> **INFORMATION PROVIDED**:
+-------+

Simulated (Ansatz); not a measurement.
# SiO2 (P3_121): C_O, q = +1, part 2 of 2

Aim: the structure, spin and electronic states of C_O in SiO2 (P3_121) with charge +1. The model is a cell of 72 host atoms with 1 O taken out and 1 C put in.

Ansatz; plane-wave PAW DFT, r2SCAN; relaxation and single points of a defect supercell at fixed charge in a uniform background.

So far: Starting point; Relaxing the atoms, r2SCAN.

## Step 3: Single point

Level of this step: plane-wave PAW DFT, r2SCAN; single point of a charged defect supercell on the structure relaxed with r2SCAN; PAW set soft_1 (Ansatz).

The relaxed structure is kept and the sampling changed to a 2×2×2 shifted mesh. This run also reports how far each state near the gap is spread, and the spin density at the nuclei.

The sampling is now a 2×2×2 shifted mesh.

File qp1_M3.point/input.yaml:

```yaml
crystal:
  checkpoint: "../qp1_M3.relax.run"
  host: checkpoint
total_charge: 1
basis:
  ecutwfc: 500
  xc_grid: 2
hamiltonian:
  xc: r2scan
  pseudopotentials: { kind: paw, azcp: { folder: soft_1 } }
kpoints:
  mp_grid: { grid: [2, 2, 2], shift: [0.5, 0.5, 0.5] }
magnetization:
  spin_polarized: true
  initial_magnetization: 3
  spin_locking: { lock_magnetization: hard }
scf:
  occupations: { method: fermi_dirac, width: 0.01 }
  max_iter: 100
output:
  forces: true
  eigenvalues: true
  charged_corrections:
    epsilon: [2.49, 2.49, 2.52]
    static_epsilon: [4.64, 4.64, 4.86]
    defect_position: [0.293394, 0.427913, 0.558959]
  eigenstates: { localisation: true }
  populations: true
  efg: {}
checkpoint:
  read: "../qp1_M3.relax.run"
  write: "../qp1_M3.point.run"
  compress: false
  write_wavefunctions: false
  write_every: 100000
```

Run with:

+-------+

> **WORK ITEM**:
Using the data above, reproduce exactly the lines from the line that contains "Aim: the structure, spin" through the line that contains "Level of this", including both.

> **EXPECTED ANSWER**:
Aim: the structure, spin and electronic states of C_O in SiO2 (P3_121) with charge +1. The model is a cell of 72 host atoms with 1 O taken out and 1 C put in.

Ansatz; plane-wave PAW DFT, r2SCAN; relaxation and single points of a defect supercell at fixed charge in a uniform background.

So far: Starting point; Relaxing the atoms, r2SCAN.

## Step 3: Single point

Level of this step: plane-wave PAW DFT, r2SCAN; single point of a charged defect supercell on the structure relaxed with r2SCAN; PAW set soft_1 (Ansatz).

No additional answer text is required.